• **Task item**: Starting with the first line and ending with the line that holds "Case: relaxed at 6 GPa.", repeat the material exactly.

=== Section Start ===

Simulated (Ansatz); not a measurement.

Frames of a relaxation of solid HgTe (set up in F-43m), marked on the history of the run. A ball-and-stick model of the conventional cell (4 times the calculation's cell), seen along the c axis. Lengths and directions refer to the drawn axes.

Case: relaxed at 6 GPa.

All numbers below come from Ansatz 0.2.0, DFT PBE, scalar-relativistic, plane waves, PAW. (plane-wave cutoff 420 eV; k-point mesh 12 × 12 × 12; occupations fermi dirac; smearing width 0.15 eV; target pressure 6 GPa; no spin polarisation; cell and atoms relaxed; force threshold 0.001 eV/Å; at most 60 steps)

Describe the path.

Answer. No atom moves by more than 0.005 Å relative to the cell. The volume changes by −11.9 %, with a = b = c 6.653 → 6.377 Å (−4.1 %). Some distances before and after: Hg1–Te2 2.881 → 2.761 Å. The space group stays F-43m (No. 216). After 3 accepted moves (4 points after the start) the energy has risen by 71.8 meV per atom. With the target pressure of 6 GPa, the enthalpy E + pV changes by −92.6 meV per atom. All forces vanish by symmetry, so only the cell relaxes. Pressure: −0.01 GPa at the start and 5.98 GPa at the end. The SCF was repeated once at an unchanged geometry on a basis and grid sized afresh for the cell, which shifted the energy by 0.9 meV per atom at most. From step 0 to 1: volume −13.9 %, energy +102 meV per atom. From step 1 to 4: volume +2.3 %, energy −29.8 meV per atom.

=== Section End ===

• **Written answer**:
Simulated (Ansatz); not a measurement.

Frames of a relaxation of solid HgTe (set up in F-43m), marked on the history of the run. A ball-and-stick model of the conventional cell (4 times the calculation's cell), seen along the c axis. Lengths and directions refer to the drawn axes.

Case: relaxed at 6 GPa.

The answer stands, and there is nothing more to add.